**THE DATA:**
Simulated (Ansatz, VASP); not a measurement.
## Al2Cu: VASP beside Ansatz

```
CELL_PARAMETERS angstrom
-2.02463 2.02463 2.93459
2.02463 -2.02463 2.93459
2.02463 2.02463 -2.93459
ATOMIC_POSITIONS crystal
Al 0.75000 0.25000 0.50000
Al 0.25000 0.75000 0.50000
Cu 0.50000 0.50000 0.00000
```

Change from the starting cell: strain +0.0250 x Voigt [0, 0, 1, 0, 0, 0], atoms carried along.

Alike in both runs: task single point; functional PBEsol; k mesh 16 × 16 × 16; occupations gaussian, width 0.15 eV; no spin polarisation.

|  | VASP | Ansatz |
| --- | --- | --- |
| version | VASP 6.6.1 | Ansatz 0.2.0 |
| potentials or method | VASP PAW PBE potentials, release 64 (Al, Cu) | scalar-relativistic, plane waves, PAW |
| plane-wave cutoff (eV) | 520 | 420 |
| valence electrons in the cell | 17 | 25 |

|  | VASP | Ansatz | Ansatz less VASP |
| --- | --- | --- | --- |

**ASSIGNMENT:** The listing above should be returned in full, exactly as shown.

**ANSWER SPACE:**
Simulated (Ansatz, VASP); not a measurement.
## Al2Cu: VASP beside Ansatz

```
CELL_PARAMETERS angstrom
-2.02463 2.02463 2.93459
2.02463 -2.02463 2.93459
2.02463 2.02463 -2.93459
ATOMIC_POSITIONS crystal
Al 0.75000 0.25000 0.50000
Al 0.25000 0.75000 0.50000
Cu 0.50000 0.50000 0.00000
```

Change from the starting cell: strain +0.0250 x Voigt [0, 0, 1, 0, 0, 0], atoms carried along.

Alike in both runs: task single point; functional PBEsol; k mesh 16 × 16 × 16; occupations gaussian, width 0.15 eV; no spin polarisation.

|  | VASP | Ansatz |
| --- | --- | --- |
| version | VASP 6.6.1 | Ansatz 0.2.0 |
| potentials or method | VASP PAW PBE potentials, release 64 (Al, Cu) | scalar-relativistic, plane waves, PAW |
| plane-wave cutoff (eV) | 520 | 420 |
| valence electrons in the cell | 17 | 25 |

|  | VASP | Ansatz | Ansatz less VASP |
| --- | --- | --- | --- |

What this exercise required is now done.